▶ WORK ITEM
Taking the entries below from the top, restate each line exactly and end with the line containing "0.5000 | -1.261 |".

▬▬▬▬▬▬

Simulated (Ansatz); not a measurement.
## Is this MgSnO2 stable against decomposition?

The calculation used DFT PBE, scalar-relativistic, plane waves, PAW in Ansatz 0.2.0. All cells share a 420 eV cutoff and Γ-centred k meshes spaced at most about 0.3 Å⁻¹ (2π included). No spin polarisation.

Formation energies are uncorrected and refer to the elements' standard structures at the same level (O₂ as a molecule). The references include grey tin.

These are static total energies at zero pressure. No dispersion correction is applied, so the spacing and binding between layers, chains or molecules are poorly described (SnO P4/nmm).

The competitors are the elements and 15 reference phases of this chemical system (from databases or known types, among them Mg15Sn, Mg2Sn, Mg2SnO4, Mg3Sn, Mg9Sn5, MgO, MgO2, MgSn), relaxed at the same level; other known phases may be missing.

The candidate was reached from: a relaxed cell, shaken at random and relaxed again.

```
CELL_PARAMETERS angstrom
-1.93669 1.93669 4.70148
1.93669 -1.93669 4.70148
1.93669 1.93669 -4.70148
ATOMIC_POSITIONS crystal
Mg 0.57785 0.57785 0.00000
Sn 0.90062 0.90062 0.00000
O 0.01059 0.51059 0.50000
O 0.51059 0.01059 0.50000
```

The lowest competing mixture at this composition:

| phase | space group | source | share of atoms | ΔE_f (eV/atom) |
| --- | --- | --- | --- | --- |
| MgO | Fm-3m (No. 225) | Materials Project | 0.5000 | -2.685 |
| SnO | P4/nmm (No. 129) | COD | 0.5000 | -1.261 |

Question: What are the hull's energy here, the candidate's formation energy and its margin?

▬▬▬▬▬▬

▶ EXERCISE RESULT
Simulated (Ansatz); not a measurement.
## Is this MgSnO2 stable against decomposition?

The calculation used DFT PBE, scalar-relativistic, plane waves, PAW in Ansatz 0.2.0. All cells share a 420 eV cutoff and Γ-centred k meshes spaced at most about 0.3 Å⁻¹ (2π included). No spin polarisation.

Formation energies are uncorrected and refer to the elements' standard structures at the same level (O₂ as a molecule). The references include grey tin.

These are static total energies at zero pressure. No dispersion correction is applied, so the spacing and binding between layers, chains or molecules are poorly described (SnO P4/nmm).

The competitors are the elements and 15 reference phases of this chemical system (from databases or known types, among them Mg15Sn, Mg2Sn, Mg2SnO4, Mg3Sn, Mg9Sn5, MgO, MgO2, MgSn), relaxed at the same level; other known phases may be missing.

The candidate was reached from: a relaxed cell, shaken at random and relaxed again.

```
CELL_PARAMETERS angstrom
-1.93669 1.93669 4.70148
1.93669 -1.93669 4.70148
1.93669 1.93669 -4.70148
ATOMIC_POSITIONS crystal
Mg 0.57785 0.57785 0.00000
Sn 0.90062 0.90062 0.00000
O 0.01059 0.51059 0.50000
O 0.51059 0.01059 0.50000
```

The lowest competing mixture at this composition:

| phase | space group | source | share of atoms | ΔE_f (eV/atom) |
| --- | --- | --- | --- | --- |
| MgO | Fm-3m (No. 225) | Materials Project | 0.5000 | -2.685 |
| SnO | P4/nmm (No. 129) | COD | 0.5000 | -1.261 |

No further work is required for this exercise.